> [WORK ORDER]
The answer consists solely of the listing's lines from the first through the line containing "### Step 1. The structure", each reproduced exactly.

> [RECORDED DATA]
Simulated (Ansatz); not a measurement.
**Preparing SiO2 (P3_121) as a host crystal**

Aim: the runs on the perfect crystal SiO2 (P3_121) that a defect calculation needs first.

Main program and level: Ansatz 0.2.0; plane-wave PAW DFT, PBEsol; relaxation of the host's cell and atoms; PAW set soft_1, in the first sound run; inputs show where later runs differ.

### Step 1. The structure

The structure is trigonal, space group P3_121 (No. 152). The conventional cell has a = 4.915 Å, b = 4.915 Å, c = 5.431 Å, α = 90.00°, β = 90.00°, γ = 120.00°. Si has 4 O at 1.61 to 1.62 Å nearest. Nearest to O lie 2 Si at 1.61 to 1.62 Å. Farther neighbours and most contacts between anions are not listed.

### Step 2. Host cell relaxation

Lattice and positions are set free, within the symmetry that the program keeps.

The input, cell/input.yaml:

> [EXERCISE RESPONSE]
Simulated (Ansatz); not a measurement.
**Preparing SiO2 (P3_121) as a host crystal**

Aim: the runs on the perfect crystal SiO2 (P3_121) that a defect calculation needs first.

Main program and level: Ansatz 0.2.0; plane-wave PAW DFT, PBEsol; relaxation of the host's cell and atoms; PAW set soft_1, in the first sound run; inputs show where later runs differ.

### Step 1. The structure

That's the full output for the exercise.